Assigned task: From the top of the records below down to the line containing "Result: Point group", reproduce every line exactly.

[Data supplied Boundary: Start]

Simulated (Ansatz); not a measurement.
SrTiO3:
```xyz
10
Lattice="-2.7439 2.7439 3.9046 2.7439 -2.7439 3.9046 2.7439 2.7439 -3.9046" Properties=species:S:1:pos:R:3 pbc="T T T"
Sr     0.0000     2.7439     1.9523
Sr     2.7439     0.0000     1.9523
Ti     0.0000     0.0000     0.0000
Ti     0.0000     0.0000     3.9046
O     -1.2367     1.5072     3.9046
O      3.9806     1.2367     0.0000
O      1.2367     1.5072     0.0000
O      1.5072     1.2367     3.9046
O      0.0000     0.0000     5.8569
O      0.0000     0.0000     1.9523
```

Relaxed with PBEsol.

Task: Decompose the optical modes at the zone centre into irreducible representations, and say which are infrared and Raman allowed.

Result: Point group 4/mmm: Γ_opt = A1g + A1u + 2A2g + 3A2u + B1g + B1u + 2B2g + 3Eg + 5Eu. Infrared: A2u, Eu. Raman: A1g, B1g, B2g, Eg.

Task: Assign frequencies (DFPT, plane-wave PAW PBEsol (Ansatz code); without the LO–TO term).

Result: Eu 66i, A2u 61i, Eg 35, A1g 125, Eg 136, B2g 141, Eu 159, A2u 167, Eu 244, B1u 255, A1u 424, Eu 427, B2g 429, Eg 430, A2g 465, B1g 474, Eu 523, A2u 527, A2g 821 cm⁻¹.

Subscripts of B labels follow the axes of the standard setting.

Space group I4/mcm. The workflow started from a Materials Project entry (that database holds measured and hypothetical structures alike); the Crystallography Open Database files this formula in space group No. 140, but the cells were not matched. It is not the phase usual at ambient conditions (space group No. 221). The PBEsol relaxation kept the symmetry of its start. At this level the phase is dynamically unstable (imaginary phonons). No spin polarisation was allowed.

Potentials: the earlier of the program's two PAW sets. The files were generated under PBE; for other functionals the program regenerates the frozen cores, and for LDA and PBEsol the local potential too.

[Data supplied Boundary: End]

Exercise result:
Simulated (Ansatz); not a measurement.
SrTiO3:
```xyz
10
Lattice="-2.7439 2.7439 3.9046 2.7439 -2.7439 3.9046 2.7439 2.7439 -3.9046" Properties=species:S:1:pos:R:3 pbc="T T T"
Sr     0.0000     2.7439     1.9523
Sr     2.7439     0.0000     1.9523
Ti     0.0000     0.0000     0.0000
Ti     0.0000     0.0000     3.9046
O     -1.2367     1.5072     3.9046
O      3.9806     1.2367     0.0000
O      1.2367     1.5072     0.0000
O      1.5072     1.2367     3.9046
O      0.0000     0.0000     5.8569
O      0.0000     0.0000     1.9523
```

Relaxed with PBEsol.

Task: Decompose the optical modes at the zone centre into irreducible representations, and say which are infrared and Raman allowed.

Result: Point group 4/mmm: Γ_opt = A1g + A1u + 2A2g + 3A2u + B1g + B1u + 2B2g + 3Eg + 5Eu. Infrared: A2u, Eu. Raman: A1g, B1g, B2g, Eg.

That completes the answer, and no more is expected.